::::::::
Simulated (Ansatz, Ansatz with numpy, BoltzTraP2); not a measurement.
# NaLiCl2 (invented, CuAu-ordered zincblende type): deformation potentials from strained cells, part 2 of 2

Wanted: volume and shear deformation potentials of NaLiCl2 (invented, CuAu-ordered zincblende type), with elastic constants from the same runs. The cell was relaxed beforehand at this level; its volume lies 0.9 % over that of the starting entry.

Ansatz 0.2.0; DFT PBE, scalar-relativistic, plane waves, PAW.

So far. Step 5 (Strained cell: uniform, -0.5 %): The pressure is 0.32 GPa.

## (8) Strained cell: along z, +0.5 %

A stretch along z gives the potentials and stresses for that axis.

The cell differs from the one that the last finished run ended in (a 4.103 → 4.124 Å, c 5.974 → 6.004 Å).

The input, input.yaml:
::::::::

▶ _Work order_
Only an exact copy of the listing above, from its first line up to and including the line with "The cell differs", counts as the answer.

▶ _Task output_
Simulated (Ansatz, Ansatz with numpy, BoltzTraP2); not a measurement.
# NaLiCl2 (invented, CuAu-ordered zincblende type): deformation potentials from strained cells, part 2 of 2

Wanted: volume and shear deformation potentials of NaLiCl2 (invented, CuAu-ordered zincblende type), with elastic constants from the same runs. The cell was relaxed beforehand at this level; its volume lies 0.9 % over that of the starting entry.

Ansatz 0.2.0; DFT PBE, scalar-relativistic, plane waves, PAW.

So far. Step 5 (Strained cell: uniform, -0.5 %): The pressure is 0.32 GPa.

## (8) Strained cell: along z, +0.5 %

A stretch along z gives the potentials and stresses for that axis.

The cell differs from the one that the last finished run ended in (a 4.103 → 4.124 Å, c 5.974 → 6.004 Å).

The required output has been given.